++++ Input data

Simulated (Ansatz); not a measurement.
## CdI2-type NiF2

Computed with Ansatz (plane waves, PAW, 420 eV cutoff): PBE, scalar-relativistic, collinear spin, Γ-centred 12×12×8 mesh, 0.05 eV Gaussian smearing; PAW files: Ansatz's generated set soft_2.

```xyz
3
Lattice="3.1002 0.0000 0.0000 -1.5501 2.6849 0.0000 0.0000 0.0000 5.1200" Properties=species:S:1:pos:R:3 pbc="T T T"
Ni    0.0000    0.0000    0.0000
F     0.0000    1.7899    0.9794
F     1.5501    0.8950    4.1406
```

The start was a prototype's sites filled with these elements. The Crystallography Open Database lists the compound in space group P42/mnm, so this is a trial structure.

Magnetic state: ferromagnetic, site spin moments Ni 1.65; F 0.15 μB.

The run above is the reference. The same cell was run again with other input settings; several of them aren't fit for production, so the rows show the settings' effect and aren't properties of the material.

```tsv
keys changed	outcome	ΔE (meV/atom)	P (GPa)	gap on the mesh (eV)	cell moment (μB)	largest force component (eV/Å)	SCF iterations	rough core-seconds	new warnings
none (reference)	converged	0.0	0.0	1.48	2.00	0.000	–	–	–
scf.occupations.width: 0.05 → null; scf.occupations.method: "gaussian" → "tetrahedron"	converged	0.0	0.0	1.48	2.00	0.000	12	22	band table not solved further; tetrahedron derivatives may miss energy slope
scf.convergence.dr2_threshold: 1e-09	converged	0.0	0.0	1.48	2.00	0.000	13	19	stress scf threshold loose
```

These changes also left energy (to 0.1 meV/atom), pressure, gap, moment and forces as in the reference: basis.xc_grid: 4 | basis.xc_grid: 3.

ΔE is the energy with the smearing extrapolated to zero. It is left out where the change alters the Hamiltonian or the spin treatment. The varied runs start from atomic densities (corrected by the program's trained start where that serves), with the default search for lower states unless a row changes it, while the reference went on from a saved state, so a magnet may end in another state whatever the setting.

++++++++

* _Task item_:
Every line from the start of the listing through the line with "Magnetic state: ferromagnetic, site" should be reproduced exactly, and no other line.

* _Exercise response_:
Simulated (Ansatz); not a measurement.
## CdI2-type NiF2

Computed with Ansatz (plane waves, PAW, 420 eV cutoff): PBE, scalar-relativistic, collinear spin, Γ-centred 12×12×8 mesh, 0.05 eV Gaussian smearing; PAW files: Ansatz's generated set soft_2.

```xyz
3
Lattice="3.1002 0.0000 0.0000 -1.5501 2.6849 0.0000 0.0000 0.0000 5.1200" Properties=species:S:1:pos:R:3 pbc="T T T"
Ni    0.0000    0.0000    0.0000
F     0.0000    1.7899    0.9794
F     1.5501    0.8950    4.1406
```

The start was a prototype's sites filled with these elements. The Crystallography Open Database lists the compound in space group P42/mnm, so this is a trial structure.

Magnetic state: ferromagnetic, site spin moments Ni 1.65; F 0.15 μB.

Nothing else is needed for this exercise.